** Dataset excerpts follows **

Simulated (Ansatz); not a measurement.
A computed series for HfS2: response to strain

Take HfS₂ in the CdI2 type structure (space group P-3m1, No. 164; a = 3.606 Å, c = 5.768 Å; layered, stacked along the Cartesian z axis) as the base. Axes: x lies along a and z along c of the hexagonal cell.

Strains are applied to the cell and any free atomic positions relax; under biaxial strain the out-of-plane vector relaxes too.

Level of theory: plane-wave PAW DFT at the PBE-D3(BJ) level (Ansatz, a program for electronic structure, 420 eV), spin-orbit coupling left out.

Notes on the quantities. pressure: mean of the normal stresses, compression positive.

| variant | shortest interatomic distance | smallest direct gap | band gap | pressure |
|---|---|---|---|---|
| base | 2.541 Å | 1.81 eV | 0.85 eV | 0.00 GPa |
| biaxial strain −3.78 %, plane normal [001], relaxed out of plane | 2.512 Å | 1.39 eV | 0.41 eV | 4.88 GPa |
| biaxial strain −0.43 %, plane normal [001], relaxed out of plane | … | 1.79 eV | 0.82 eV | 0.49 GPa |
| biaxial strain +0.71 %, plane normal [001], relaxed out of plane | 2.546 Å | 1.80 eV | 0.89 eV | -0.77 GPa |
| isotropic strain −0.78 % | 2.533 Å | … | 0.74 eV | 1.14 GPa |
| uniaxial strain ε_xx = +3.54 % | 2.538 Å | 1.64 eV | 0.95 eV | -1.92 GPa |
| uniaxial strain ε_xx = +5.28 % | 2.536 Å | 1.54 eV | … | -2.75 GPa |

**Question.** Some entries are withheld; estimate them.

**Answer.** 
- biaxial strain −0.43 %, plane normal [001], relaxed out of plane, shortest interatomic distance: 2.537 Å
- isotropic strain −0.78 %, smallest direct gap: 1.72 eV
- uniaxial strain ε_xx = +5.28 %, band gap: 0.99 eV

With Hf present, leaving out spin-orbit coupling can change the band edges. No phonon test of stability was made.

** End of Dataset excerpts **

Required action ->
Restate, word for word and with nothing added, the lines from the beginning of the records above through the line that contains "-2.75 GPa |".

Exercise answer ->
Simulated (Ansatz); not a measurement.
A computed series for HfS2: response to strain

Take HfS₂ in the CdI2 type structure (space group P-3m1, No. 164; a = 3.606 Å, c = 5.768 Å; layered, stacked along the Cartesian z axis) as the base. Axes: x lies along a and z along c of the hexagonal cell.

Strains are applied to the cell and any free atomic positions relax; under biaxial strain the out-of-plane vector relaxes too.

Level of theory: plane-wave PAW DFT at the PBE-D3(BJ) level (Ansatz, a program for electronic structure, 420 eV), spin-orbit coupling left out.

Notes on the quantities. pressure: mean of the normal stresses, compression positive.

| variant | shortest interatomic distance | smallest direct gap | band gap | pressure |
|---|---|---|---|---|
| base | 2.541 Å | 1.81 eV | 0.85 eV | 0.00 GPa |
| biaxial strain −3.78 %, plane normal [001], relaxed out of plane | 2.512 Å | 1.39 eV | 0.41 eV | 4.88 GPa |
| biaxial strain −0.43 %, plane normal [001], relaxed out of plane | … | 1.79 eV | 0.82 eV | 0.49 GPa |
| biaxial strain +0.71 %, plane normal [001], relaxed out of plane | 2.546 Å | 1.80 eV | 0.89 eV | -0.77 GPa |
| isotropic strain −0.78 % | 2.533 Å | … | 0.74 eV | 1.14 GPa |
| uniaxial strain ε_xx = +3.54 % | 2.538 Å | 1.64 eV | 0.95 eV | -1.92 GPa |
| uniaxial strain ε_xx = +5.28 % | 2.536 Å | 1.54 eV | … | -2.75 GPa |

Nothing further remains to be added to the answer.